Give back exactly the lines of the entries below from the line with "Result: V₀ = 12.82" to the line with "Result: dE_g/d ln", inclusive, and only those.

(Listed records)

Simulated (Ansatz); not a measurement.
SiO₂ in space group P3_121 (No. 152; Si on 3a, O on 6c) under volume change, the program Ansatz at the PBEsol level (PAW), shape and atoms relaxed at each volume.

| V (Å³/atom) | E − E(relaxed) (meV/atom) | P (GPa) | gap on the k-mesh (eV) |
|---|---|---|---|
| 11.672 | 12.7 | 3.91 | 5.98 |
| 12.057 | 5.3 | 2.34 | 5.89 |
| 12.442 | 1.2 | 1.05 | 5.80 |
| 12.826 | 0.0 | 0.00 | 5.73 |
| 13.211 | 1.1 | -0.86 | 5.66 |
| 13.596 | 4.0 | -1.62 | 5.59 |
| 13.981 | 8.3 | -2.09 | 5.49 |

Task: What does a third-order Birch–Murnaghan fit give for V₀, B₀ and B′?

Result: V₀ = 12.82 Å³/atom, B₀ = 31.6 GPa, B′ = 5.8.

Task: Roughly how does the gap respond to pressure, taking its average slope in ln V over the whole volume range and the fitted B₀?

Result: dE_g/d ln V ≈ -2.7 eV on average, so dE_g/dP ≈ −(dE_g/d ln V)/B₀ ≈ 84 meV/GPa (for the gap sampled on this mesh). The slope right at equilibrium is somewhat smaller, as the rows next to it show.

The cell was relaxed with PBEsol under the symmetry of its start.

(End Listed records)

Solution:
Result: V₀ = 12.82 Å³/atom, B₀ = 31.6 GPa, B′ = 5.8.

Task: Roughly how does the gap respond to pressure, taking its average slope in ln V over the whole volume range and the fitted B₀?

Result: dE_g/d ln V ≈ -2.7 eV on average, so dE_g/dP ≈ −(dE_g/d ln V)/B₀ ≈ 84 meV/GPa (for the gap sampled on this mesh). The slope right at equilibrium is somewhat smaller, as the rows next to it show.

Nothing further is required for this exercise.